* **Work order**: Please reproduce the entries that follow, keeping each word intact.

* **Information supplied**:
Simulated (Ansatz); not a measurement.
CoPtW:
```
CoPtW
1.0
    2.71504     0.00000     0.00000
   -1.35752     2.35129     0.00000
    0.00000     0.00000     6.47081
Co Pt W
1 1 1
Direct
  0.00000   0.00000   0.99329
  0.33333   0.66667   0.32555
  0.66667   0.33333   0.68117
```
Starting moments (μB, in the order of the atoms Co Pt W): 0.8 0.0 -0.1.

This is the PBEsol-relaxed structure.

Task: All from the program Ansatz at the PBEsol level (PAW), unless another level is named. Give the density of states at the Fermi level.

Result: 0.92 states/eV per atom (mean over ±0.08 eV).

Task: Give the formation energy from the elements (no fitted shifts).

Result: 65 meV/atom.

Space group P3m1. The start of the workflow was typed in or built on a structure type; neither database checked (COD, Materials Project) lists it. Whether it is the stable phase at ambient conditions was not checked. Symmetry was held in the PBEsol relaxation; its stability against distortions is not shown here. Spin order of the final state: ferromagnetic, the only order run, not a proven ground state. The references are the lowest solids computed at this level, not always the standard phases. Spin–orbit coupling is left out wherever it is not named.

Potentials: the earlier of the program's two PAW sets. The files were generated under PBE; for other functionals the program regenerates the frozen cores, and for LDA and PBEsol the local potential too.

* **Task response**:
Simulated (Ansatz); not a measurement.
CoPtW:
```
CoPtW
1.0
    2.71504     0.00000     0.00000
   -1.35752     2.35129     0.00000
    0.00000     0.00000     6.47081
Co Pt W
1 1 1
Direct
  0.00000   0.00000   0.99329
  0.33333   0.66667   0.32555
  0.66667   0.33333   0.68117
```
Starting moments (μB, in the order of the atoms Co Pt W): 0.8 0.0 -0.1.

This is the PBEsol-relaxed structure.

Task: All from the program Ansatz at the PBEsol level (PAW), unless another level is named. Give the density of states at the Fermi level.

Result: 0.92 states/eV per atom (mean over ±0.08 eV).

Task: Give the formation energy from the elements (no fitted shifts).

Result: 65 meV/atom.

Space group P3m1. The start of the workflow was typed in or built on a structure type; neither database checked (COD, Materials Project) lists it. Whether it is the stable phase at ambient conditions was not checked. Symmetry was held in the PBEsol relaxation; its stability against distortions is not shown here. Spin order of the final state: ferromagnetic, the only order run, not a proven ground state. The references are the lowest solids computed at this level, not always the standard phases. Spin–orbit coupling is left out wherever it is not named.

Potentials: the earlier of the program's two PAW sets. The files were generated under PBE; for other functionals the program regenerates the frozen cores, and for LDA and PBEsol the local potential too.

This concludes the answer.